ACTIVITY | Once you reach the line that holds "## ZrB2: Kohn–Sham core eigenvalues" in the listing below, output it and every line after it through the line that holds "Theory: DFT, PBE, all-electron", word for word.

+ + + +

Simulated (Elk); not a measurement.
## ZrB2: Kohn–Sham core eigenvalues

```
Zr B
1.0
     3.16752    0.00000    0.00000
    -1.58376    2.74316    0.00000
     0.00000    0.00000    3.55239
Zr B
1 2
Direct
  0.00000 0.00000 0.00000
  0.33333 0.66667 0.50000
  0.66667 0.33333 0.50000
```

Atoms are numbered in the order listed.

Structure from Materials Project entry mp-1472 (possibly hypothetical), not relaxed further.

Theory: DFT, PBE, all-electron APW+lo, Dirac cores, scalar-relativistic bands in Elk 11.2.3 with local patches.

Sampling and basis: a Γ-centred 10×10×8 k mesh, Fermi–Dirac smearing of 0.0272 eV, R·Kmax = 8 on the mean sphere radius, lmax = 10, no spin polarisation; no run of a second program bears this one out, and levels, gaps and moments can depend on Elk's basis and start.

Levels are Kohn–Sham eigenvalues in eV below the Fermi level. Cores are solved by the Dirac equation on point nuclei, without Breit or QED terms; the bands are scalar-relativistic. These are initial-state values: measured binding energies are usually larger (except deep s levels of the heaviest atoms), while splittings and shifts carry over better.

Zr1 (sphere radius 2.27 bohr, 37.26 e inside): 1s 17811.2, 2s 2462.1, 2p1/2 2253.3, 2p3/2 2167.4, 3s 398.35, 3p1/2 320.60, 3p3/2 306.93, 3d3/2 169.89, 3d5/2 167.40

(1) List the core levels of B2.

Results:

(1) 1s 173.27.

+ + + +

EXERCISE OUTPUT |
## ZrB2: Kohn–Sham core eigenvalues

```
Zr B
1.0
     3.16752    0.00000    0.00000
    -1.58376    2.74316    0.00000
     0.00000    0.00000    3.55239
Zr B
1 2
Direct
  0.00000 0.00000 0.00000
  0.33333 0.66667 0.50000
  0.66667 0.33333 0.50000
```

Atoms are numbered in the order listed.

Structure from Materials Project entry mp-1472 (possibly hypothetical), not relaxed further.

Theory: DFT, PBE, all-electron APW+lo, Dirac cores, scalar-relativistic bands in Elk 11.2.3 with local patches.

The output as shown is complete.